### WORK INSTRUCTION
Your response must be the entire set of entries, reproduced word for word.

--------------------------------

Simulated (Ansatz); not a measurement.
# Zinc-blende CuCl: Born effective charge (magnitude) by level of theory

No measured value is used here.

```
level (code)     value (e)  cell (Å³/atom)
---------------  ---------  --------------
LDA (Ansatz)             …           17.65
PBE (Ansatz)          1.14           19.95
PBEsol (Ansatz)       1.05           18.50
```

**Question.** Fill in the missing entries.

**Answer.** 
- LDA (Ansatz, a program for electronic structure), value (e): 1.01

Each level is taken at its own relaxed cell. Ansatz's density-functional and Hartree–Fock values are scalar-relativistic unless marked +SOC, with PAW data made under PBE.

--------------------------------

### SOLUTION
Simulated (Ansatz); not a measurement.
# Zinc-blende CuCl: Born effective charge (magnitude) by level of theory

No measured value is used here.

```
level (code)     value (e)  cell (Å³/atom)
---------------  ---------  --------------
LDA (Ansatz)             …           17.65
PBE (Ansatz)          1.14           19.95
PBEsol (Ansatz)       1.05           18.50
```

**Question.** Fill in the missing entries.

**Answer.** 
- LDA (Ansatz, a program for electronic structure), value (e): 1.01

Each level is taken at its own relaxed cell. Ansatz's density-functional and Hartree–Fock values are scalar-relativistic unless marked +SOC, with PAW data made under PBE.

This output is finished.